○ ○ ○ ○ ○
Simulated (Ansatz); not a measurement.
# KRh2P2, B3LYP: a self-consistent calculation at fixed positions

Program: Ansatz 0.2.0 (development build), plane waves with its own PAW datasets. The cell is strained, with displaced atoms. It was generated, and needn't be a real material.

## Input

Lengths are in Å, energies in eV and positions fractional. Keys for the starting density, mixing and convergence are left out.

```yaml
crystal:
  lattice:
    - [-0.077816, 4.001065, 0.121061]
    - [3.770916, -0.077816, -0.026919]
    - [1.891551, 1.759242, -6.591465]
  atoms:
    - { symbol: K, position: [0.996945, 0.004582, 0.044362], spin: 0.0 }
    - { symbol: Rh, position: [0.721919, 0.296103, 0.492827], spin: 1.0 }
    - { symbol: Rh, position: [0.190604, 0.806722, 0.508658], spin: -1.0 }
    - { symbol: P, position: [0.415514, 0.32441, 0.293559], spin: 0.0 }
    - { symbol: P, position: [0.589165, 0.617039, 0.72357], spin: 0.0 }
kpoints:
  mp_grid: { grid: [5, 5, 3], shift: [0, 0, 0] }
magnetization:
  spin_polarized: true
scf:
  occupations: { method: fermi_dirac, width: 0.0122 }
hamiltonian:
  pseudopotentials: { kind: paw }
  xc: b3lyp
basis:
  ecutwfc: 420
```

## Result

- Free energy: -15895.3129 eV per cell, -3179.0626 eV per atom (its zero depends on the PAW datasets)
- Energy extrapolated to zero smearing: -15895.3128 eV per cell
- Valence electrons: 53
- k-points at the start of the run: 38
○ ○ ○ ○ ○

Required action
When copying the data above, please keep exactly the lines from its first line through the line with "- Valence electrons: 53", both ends included, and drop the rest.

Response
Simulated (Ansatz); not a measurement.
# KRh2P2, B3LYP: a self-consistent calculation at fixed positions

Program: Ansatz 0.2.0 (development build), plane waves with its own PAW datasets. The cell is strained, with displaced atoms. It was generated, and needn't be a real material.

## Input

Lengths are in Å, energies in eV and positions fractional. Keys for the starting density, mixing and convergence are left out.

```yaml
crystal:
  lattice:
    - [-0.077816, 4.001065, 0.121061]
    - [3.770916, -0.077816, -0.026919]
    - [1.891551, 1.759242, -6.591465]
  atoms:
    - { symbol: K, position: [0.996945, 0.004582, 0.044362], spin: 0.0 }
    - { symbol: Rh, position: [0.721919, 0.296103, 0.492827], spin: 1.0 }
    - { symbol: Rh, position: [0.190604, 0.806722, 0.508658], spin: -1.0 }
    - { symbol: P, position: [0.415514, 0.32441, 0.293559], spin: 0.0 }
    - { symbol: P, position: [0.589165, 0.617039, 0.72357], spin: 0.0 }
kpoints:
  mp_grid: { grid: [5, 5, 3], shift: [0, 0, 0] }
magnetization:
  spin_polarized: true
scf:
  occupations: { method: fermi_dirac, width: 0.0122 }
hamiltonian:
  pseudopotentials: { kind: paw }
  xc: b3lyp
basis:
  ecutwfc: 420
```

## Result

- Free energy: -15895.3129 eV per cell, -3179.0626 eV per atom (its zero depends on the PAW datasets)
- Energy extrapolated to zero smearing: -15895.3128 eV per cell
- Valence electrons: 53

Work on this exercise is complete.